* Work item: Verbatim, and with nothing else, reproduce the data below from its first line through the line containing "## How the vibrations".

════
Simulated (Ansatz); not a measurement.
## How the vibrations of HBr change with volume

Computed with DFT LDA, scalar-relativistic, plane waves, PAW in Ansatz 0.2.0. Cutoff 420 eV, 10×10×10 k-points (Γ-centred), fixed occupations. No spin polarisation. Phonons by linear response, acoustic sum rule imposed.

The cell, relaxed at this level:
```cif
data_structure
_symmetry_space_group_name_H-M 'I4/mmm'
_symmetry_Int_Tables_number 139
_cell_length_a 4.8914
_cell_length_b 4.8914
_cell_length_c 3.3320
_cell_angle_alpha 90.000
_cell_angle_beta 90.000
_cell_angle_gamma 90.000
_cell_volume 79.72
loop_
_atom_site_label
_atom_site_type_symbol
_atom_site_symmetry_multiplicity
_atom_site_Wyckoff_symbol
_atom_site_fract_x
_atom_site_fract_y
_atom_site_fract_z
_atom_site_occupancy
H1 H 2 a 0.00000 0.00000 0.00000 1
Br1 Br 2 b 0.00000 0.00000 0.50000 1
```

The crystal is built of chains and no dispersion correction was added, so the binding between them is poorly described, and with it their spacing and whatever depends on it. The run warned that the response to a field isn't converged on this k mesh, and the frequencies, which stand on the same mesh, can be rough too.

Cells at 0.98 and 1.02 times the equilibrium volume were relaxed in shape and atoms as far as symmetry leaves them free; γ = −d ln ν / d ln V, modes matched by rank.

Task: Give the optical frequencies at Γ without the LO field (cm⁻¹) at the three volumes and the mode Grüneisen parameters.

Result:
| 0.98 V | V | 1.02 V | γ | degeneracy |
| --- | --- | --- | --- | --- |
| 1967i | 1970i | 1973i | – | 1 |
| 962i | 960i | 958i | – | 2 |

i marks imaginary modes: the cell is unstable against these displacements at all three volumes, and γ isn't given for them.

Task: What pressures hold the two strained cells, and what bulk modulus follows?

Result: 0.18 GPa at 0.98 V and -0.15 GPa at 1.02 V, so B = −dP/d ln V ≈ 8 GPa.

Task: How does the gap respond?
════

* Worked solution:
Simulated (Ansatz); not a measurement.
## How the vibrations of HBr change with volume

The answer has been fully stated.